- **Work task**: Repeat exactly the opening lines of the records, ending with the line that contains "VASP's potentials were".

--- START ---

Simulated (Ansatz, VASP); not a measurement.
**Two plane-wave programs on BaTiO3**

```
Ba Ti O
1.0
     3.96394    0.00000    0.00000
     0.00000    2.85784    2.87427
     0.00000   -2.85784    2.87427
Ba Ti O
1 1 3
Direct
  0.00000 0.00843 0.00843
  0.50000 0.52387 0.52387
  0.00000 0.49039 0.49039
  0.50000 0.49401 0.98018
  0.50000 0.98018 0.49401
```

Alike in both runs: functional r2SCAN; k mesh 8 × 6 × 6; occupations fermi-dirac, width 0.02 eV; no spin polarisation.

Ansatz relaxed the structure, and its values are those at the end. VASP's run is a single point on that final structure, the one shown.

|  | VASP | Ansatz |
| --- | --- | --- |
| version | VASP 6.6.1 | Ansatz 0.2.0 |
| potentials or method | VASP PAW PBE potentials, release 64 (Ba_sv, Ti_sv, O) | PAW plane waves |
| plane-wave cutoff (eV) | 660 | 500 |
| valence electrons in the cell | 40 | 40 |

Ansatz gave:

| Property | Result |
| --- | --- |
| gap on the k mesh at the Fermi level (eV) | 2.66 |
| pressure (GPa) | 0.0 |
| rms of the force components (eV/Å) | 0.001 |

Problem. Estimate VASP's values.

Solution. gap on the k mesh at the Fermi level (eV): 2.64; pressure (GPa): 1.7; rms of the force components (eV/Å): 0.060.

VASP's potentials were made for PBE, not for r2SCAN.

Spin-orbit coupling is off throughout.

--- END ---

- **Answer area**:
Simulated (Ansatz, VASP); not a measurement.
**Two plane-wave programs on BaTiO3**

```
Ba Ti O
1.0
     3.96394    0.00000    0.00000
     0.00000    2.85784    2.87427
     0.00000   -2.85784    2.87427
Ba Ti O
1 1 3
Direct
  0.00000 0.00843 0.00843
  0.50000 0.52387 0.52387
  0.00000 0.49039 0.49039
  0.50000 0.49401 0.98018
  0.50000 0.98018 0.49401
```

Alike in both runs: functional r2SCAN; k mesh 8 × 6 × 6; occupations fermi-dirac, width 0.02 eV; no spin polarisation.

Ansatz relaxed the structure, and its values are those at the end. VASP's run is a single point on that final structure, the one shown.

|  | VASP | Ansatz |
| --- | --- | --- |
| version | VASP 6.6.1 | Ansatz 0.2.0 |
| potentials or method | VASP PAW PBE potentials, release 64 (Ba_sv, Ti_sv, O) | PAW plane waves |
| plane-wave cutoff (eV) | 660 | 500 |
| valence electrons in the cell | 40 | 40 |

Ansatz gave:

| Property | Result |
| --- | --- |
| gap on the k mesh at the Fermi level (eV) | 2.66 |
| pressure (GPa) | 0.0 |
| rms of the force components (eV/Å) | 0.001 |

Problem. Estimate VASP's values.

Solution. gap on the k mesh at the Fermi level (eV): 2.64; pressure (GPa): 1.7; rms of the force components (eV/Å): 0.060.

VASP's potentials were made for PBE, not for r2SCAN.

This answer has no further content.